Work request: Transcribe the listing from its top line through the line with "## Step 1: The cell of the first run". Keep it exact, both ends included, and add nothing.

Material provided:
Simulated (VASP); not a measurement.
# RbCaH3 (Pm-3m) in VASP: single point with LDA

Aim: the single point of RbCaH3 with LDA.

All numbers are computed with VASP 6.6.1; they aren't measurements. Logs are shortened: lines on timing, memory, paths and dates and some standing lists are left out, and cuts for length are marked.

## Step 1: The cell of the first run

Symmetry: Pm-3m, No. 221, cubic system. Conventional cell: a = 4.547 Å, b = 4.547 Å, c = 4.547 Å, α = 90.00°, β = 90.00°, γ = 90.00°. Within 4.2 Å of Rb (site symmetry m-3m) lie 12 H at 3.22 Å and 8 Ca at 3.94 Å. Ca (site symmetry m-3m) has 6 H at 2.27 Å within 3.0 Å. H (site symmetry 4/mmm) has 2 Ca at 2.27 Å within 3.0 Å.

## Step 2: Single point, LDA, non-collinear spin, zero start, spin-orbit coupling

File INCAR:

Written reply:
Simulated (VASP); not a measurement.
# RbCaH3 (Pm-3m) in VASP: single point with LDA

Aim: the single point of RbCaH3 with LDA.

All numbers are computed with VASP 6.6.1; they aren't measurements. Logs are shortened: lines on timing, memory, paths and dates and some standing lists are left out, and cuts for length are marked.

## Step 1: The cell of the first run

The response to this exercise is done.